Start of Block

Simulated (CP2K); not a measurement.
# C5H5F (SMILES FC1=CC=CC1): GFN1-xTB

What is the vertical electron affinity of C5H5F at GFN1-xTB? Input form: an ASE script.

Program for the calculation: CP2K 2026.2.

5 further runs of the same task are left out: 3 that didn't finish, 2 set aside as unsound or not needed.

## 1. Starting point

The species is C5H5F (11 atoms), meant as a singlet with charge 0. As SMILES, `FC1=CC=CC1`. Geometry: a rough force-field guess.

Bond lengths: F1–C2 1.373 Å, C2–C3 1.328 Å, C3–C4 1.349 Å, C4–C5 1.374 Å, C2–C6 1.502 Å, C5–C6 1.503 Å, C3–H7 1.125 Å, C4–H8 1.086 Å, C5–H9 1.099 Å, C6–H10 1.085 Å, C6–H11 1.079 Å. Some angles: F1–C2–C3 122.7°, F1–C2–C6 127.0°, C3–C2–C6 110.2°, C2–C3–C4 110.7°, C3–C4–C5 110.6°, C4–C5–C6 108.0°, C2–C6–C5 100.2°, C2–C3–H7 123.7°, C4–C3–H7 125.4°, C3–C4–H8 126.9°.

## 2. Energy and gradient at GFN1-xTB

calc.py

End of Block

• **WORK ITEM**
Reproduce, please, every line of the records above without alteration.

• **WRITTEN ANSWER**
Simulated (CP2K); not a measurement.
# C5H5F (SMILES FC1=CC=CC1): GFN1-xTB

What is the vertical electron affinity of C5H5F at GFN1-xTB? Input form: an ASE script.

Program for the calculation: CP2K 2026.2.

5 further runs of the same task are left out: 3 that didn't finish, 2 set aside as unsound or not needed.

## 1. Starting point

The species is C5H5F (11 atoms), meant as a singlet with charge 0. As SMILES, `FC1=CC=CC1`. Geometry: a rough force-field guess.

Bond lengths: F1–C2 1.373 Å, C2–C3 1.328 Å, C3–C4 1.349 Å, C4–C5 1.374 Å, C2–C6 1.502 Å, C5–C6 1.503 Å, C3–H7 1.125 Å, C4–H8 1.086 Å, C5–H9 1.099 Å, C6–H10 1.085 Å, C6–H11 1.079 Å. Some angles: F1–C2–C3 122.7°, F1–C2–C6 127.0°, C3–C2–C6 110.2°, C2–C3–C4 110.7°, C3–C4–C5 110.6°, C4–C5–C6 108.0°, C2–C6–C5 100.2°, C2–C3–H7 123.7°, C4–C3–H7 125.4°, C3–C4–H8 126.9°.

## 2. Energy and gradient at GFN1-xTB

calc.py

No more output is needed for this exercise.